+ + + + + + +

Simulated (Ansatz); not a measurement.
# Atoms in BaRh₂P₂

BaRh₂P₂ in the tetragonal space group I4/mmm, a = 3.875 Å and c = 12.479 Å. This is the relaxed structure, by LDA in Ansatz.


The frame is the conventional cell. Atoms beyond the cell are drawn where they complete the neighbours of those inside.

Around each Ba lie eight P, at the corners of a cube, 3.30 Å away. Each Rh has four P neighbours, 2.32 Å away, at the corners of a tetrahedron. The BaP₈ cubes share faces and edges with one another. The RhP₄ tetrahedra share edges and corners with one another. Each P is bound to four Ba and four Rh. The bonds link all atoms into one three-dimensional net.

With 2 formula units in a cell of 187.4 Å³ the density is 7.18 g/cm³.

+ + + + + + +

Assignment → Set every line down again exactly. Begin with the first line of the entries and finish with the line containing "Around each Ba".

Expected answer →
Simulated (Ansatz); not a measurement.
# Atoms in BaRh₂P₂

BaRh₂P₂ in the tetragonal space group I4/mmm, a = 3.875 Å and c = 12.479 Å. This is the relaxed structure, by LDA in Ansatz.


The frame is the conventional cell. Atoms beyond the cell are drawn where they complete the neighbours of those inside.

Around each Ba lie eight P, at the corners of a cube, 3.30 Å away. Each Rh has four P neighbours, 2.32 Å away, at the corners of a tetrahedron. The BaP₈ cubes share faces and edges with one another. The RhP₄ tetrahedra share edges and corners with one another. Each P is bound to four Ba and four Rh. The bonds link all atoms into one three-dimensional net.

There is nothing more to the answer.